------------

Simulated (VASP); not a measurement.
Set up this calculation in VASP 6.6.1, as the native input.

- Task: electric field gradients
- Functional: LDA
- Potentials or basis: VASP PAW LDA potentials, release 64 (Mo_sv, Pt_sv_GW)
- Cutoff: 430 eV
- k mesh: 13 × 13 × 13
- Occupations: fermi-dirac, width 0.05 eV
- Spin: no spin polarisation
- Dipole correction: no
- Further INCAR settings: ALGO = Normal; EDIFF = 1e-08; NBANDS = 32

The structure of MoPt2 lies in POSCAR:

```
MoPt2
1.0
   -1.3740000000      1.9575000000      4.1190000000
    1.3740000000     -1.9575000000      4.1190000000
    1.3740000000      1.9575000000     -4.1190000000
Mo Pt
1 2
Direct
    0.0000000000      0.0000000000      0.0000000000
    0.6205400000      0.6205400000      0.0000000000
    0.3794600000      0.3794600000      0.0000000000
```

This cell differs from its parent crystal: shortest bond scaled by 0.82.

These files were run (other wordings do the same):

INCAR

------------

Restate all of the data above. Match it word for word.

### [Exercise solution]
Simulated (VASP); not a measurement.
Set up this calculation in VASP 6.6.1, as the native input.

- Task: electric field gradients
- Functional: LDA
- Potentials or basis: VASP PAW LDA potentials, release 64 (Mo_sv, Pt_sv_GW)
- Cutoff: 430 eV
- k mesh: 13 × 13 × 13
- Occupations: fermi-dirac, width 0.05 eV
- Spin: no spin polarisation
- Dipole correction: no
- Further INCAR settings: ALGO = Normal; EDIFF = 1e-08; NBANDS = 32

The structure of MoPt2 lies in POSCAR:

```
MoPt2
1.0
   -1.3740000000      1.9575000000      4.1190000000
    1.3740000000     -1.9575000000      4.1190000000
    1.3740000000      1.9575000000     -4.1190000000
Mo Pt
1 2
Direct
    0.0000000000      0.0000000000      0.0000000000
    0.6205400000      0.6205400000      0.0000000000
    0.3794600000      0.3794600000      0.0000000000
```

This cell differs from its parent crystal: shortest bond scaled by 0.82.

These files were run (other wordings do the same):

INCAR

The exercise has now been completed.